Supplied records Start Marker
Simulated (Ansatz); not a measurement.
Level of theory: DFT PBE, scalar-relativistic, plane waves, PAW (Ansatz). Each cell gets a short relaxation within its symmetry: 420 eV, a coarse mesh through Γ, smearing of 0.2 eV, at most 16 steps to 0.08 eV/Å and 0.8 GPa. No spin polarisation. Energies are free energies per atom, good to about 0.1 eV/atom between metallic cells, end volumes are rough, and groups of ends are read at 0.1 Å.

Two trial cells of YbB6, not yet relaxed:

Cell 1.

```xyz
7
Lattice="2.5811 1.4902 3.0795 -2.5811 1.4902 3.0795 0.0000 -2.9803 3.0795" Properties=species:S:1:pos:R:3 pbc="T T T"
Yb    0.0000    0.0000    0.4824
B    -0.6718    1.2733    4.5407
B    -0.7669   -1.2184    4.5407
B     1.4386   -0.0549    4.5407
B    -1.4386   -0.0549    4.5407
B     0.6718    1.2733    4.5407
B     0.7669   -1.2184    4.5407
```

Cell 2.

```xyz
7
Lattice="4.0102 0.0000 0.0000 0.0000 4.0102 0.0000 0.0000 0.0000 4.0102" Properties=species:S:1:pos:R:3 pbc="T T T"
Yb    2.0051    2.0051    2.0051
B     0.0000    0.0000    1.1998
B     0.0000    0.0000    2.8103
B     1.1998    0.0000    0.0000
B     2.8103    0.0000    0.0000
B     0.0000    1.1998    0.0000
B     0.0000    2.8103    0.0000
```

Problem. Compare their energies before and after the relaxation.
Supplied records End Marker

Task item: Write out the whole listing again, exactly as it stands.

Written reply:
Simulated (Ansatz); not a measurement.
Level of theory: DFT PBE, scalar-relativistic, plane waves, PAW (Ansatz). Each cell gets a short relaxation within its symmetry: 420 eV, a coarse mesh through Γ, smearing of 0.2 eV, at most 16 steps to 0.08 eV/Å and 0.8 GPa. No spin polarisation. Energies are free energies per atom, good to about 0.1 eV/atom between metallic cells, end volumes are rough, and groups of ends are read at 0.1 Å.

Two trial cells of YbB6, not yet relaxed:

Cell 1.

```xyz
7
Lattice="2.5811 1.4902 3.0795 -2.5811 1.4902 3.0795 0.0000 -2.9803 3.0795" Properties=species:S:1:pos:R:3 pbc="T T T"
Yb    0.0000    0.0000    0.4824
B    -0.6718    1.2733    4.5407
B    -0.7669   -1.2184    4.5407
B     1.4386   -0.0549    4.5407
B    -1.4386   -0.0549    4.5407
B     0.6718    1.2733    4.5407
B     0.7669   -1.2184    4.5407
```

Cell 2.

```xyz
7
Lattice="4.0102 0.0000 0.0000 0.0000 4.0102 0.0000 0.0000 0.0000 4.0102" Properties=species:S:1:pos:R:3 pbc="T T T"
Yb    2.0051    2.0051    2.0051
B     0.0000    0.0000    1.1998
B     0.0000    0.0000    2.8103
B     1.1998    0.0000    0.0000
B     2.8103    0.0000    0.0000
B     0.0000    1.1998    0.0000
B     0.0000    2.8103    0.0000
```

Problem. Compare their energies before and after the relaxation.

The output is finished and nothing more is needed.